Work instruction
In the data that follows, find the line with "B[C@H](OCF)C(=C)F | singlet |"; transcribe it, every later line up to the one with "Candidates are built", and that line as well, exactly and with no others.

=== Section Start ===
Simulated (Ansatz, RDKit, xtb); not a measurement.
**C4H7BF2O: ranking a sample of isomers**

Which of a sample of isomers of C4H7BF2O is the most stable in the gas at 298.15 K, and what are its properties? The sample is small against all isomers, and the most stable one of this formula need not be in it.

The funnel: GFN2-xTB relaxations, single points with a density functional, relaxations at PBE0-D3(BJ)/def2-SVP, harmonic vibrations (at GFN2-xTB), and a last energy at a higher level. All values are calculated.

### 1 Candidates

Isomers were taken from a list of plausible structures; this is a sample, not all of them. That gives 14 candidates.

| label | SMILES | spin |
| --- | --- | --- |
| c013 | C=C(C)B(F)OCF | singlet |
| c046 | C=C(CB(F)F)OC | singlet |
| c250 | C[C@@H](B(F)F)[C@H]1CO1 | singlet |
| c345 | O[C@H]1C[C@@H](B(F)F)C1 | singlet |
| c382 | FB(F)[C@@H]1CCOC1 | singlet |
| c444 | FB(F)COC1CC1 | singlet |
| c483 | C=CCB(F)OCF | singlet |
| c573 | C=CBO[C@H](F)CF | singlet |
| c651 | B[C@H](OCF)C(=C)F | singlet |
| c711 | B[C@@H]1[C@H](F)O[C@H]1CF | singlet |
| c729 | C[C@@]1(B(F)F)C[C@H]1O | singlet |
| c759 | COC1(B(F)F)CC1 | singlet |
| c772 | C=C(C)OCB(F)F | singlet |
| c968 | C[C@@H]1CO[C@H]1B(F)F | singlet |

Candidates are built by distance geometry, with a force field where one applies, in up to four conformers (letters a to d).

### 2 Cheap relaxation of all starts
=== Section End ===

Your response
| c651 | B[C@H](OCF)C(=C)F | singlet |
| c711 | B[C@@H]1[C@H](F)O[C@H]1CF | singlet |
| c729 | C[C@@]1(B(F)F)C[C@H]1O | singlet |
| c759 | COC1(B(F)F)CC1 | singlet |
| c772 | C=C(C)OCB(F)F | singlet |
| c968 | C[C@@H]1CO[C@H]1B(F)F | singlet |

Candidates are built by distance geometry, with a force field where one applies, in up to four conformers (letters a to d).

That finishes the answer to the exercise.